* [WORK INSTRUCTION] Please repeat only the stretch of records running from the first line through the line that contains "V₀ = 9.42 Å³/atom, B₀ = 248 GPa, B′ = 4.5.".

━━━━━━━━━━━━━━━━
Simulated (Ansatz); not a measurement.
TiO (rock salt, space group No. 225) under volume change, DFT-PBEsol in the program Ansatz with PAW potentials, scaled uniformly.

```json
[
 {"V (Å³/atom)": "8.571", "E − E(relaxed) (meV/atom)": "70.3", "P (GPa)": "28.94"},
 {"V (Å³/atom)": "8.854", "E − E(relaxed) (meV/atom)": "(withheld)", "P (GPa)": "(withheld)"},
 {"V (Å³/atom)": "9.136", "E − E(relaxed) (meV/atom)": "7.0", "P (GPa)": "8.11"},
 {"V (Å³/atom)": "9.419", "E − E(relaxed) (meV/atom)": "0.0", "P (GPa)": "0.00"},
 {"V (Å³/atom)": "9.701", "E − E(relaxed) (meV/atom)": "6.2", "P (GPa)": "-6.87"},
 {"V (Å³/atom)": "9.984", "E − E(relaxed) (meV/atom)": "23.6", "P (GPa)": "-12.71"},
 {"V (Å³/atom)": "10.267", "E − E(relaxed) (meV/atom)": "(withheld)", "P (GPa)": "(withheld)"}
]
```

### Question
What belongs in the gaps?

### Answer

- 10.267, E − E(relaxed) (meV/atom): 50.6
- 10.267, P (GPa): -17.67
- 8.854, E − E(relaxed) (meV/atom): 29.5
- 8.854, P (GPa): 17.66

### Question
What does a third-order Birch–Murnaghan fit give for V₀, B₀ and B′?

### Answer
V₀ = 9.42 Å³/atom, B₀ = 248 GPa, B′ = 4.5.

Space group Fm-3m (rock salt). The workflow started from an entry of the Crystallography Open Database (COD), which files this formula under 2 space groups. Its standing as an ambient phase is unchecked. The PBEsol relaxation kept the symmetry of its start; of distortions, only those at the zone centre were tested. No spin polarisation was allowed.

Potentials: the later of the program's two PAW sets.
━━━━━━━━━━━━━━━━

* [WRITTEN ANSWER]
Simulated (Ansatz); not a measurement.
TiO (rock salt, space group No. 225) under volume change, DFT-PBEsol in the program Ansatz with PAW potentials, scaled uniformly.

```json
[
 {"V (Å³/atom)": "8.571", "E − E(relaxed) (meV/atom)": "70.3", "P (GPa)": "28.94"},
 {"V (Å³/atom)": "8.854", "E − E(relaxed) (meV/atom)": "(withheld)", "P (GPa)": "(withheld)"},
 {"V (Å³/atom)": "9.136", "E − E(relaxed) (meV/atom)": "7.0", "P (GPa)": "8.11"},
 {"V (Å³/atom)": "9.419", "E − E(relaxed) (meV/atom)": "0.0", "P (GPa)": "0.00"},
 {"V (Å³/atom)": "9.701", "E − E(relaxed) (meV/atom)": "6.2", "P (GPa)": "-6.87"},
 {"V (Å³/atom)": "9.984", "E − E(relaxed) (meV/atom)": "23.6", "P (GPa)": "-12.71"},
 {"V (Å³/atom)": "10.267", "E − E(relaxed) (meV/atom)": "(withheld)", "P (GPa)": "(withheld)"}
]
```

### Question
What belongs in the gaps?

### Answer

- 10.267, E − E(relaxed) (meV/atom): 50.6
- 10.267, P (GPa): -17.67
- 8.854, E − E(relaxed) (meV/atom): 29.5
- 8.854, P (GPa): 17.66

### Question
What does a third-order Birch–Murnaghan fit give for V₀, B₀ and B′?

### Answer
V₀ = 9.42 Å³/atom, B₀ = 248 GPa, B′ = 4.5.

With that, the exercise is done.